Entries shown →
========================

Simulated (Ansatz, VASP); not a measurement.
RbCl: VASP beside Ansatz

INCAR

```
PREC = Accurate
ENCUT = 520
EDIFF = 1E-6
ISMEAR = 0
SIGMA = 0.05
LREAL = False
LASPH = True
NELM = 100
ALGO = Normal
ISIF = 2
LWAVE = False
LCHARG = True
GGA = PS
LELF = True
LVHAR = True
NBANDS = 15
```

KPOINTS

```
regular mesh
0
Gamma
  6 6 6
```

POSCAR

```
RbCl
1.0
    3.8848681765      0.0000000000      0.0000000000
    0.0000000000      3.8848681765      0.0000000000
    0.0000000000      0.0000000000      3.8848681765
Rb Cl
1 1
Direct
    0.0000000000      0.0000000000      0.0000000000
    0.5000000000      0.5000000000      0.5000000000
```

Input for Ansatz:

========================

Each line above is to be reproduced exactly. Leave none out.

Simulated (Ansatz, VASP); not a measurement.
RbCl: VASP beside Ansatz

INCAR

```
PREC = Accurate
ENCUT = 520
EDIFF = 1E-6
ISMEAR = 0
SIGMA = 0.05
LREAL = False
LASPH = True
NELM = 100
ALGO = Normal
ISIF = 2
LWAVE = False
LCHARG = True
GGA = PS
LELF = True
LVHAR = True
NBANDS = 15
```

KPOINTS

```
regular mesh
0
Gamma
  6 6 6
```

POSCAR

```
RbCl
1.0
    3.8848681765      0.0000000000      0.0000000000
    0.0000000000      3.8848681765      0.0000000000
    0.0000000000      0.0000000000      3.8848681765
Rb Cl
1 1
Direct
    0.0000000000      0.0000000000      0.0000000000
    0.5000000000      0.5000000000      0.5000000000
```

Input for Ansatz:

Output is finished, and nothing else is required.